* **Work item**: Return precisely the opening lines of the listing below, ending with the line that contains "# O8C2In2, a".

* **Data extracts**:
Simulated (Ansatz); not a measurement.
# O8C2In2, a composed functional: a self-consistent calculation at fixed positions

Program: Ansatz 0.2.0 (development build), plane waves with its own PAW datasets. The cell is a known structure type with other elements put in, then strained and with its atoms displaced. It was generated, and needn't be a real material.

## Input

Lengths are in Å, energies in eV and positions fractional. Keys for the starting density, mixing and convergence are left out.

* **Result**:
Simulated (Ansatz); not a measurement.
# O8C2In2, a composed functional: a self-consistent calculation at fixed positions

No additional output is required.